◆ ◆ ◆
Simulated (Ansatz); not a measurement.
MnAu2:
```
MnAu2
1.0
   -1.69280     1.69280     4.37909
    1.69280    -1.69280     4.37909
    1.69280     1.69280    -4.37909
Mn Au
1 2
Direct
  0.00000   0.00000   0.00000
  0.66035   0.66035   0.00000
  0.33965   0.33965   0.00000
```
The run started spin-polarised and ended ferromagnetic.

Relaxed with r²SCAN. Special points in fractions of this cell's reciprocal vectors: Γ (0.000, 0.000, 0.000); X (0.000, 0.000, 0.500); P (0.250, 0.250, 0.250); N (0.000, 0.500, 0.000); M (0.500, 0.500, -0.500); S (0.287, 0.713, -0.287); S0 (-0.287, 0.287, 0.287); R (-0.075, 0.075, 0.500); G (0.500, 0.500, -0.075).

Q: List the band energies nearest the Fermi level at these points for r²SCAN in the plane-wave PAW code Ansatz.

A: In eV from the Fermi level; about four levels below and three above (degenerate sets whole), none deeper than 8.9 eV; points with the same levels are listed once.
◆ ◆ ◆

= Work order =
Repeat each record in full; every line must match exactly.

= Written solution =
Simulated (Ansatz); not a measurement.
MnAu2:
```
MnAu2
1.0
   -1.69280     1.69280     4.37909
    1.69280    -1.69280     4.37909
    1.69280     1.69280    -4.37909
Mn Au
1 2
Direct
  0.00000   0.00000   0.00000
  0.66035   0.66035   0.00000
  0.33965   0.33965   0.00000
```
The run started spin-polarised and ended ferromagnetic.

Relaxed with r²SCAN. Special points in fractions of this cell's reciprocal vectors: Γ (0.000, 0.000, 0.000); X (0.000, 0.000, 0.500); P (0.250, 0.250, 0.250); N (0.000, 0.500, 0.000); M (0.500, 0.500, -0.500); S (0.287, 0.713, -0.287); S0 (-0.287, 0.287, 0.287); R (-0.075, 0.075, 0.500); G (0.500, 0.500, -0.075).

Q: List the band energies nearest the Fermi level at these points for r²SCAN in the plane-wave PAW code Ansatz.

A: In eV from the Fermi level; about four levels below and three above (degenerate sets whole), none deeper than 8.9 eV; points with the same levels are listed once.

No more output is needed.